Emit all the data exactly as provided.

━━━ Dataset records

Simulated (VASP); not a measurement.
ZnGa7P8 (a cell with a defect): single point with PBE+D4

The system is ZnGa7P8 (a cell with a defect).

━━━━━━

=== Answer box ===
Simulated (VASP); not a measurement.
ZnGa7P8 (a cell with a defect): single point with PBE+D4

The system is ZnGa7P8 (a cell with a defect).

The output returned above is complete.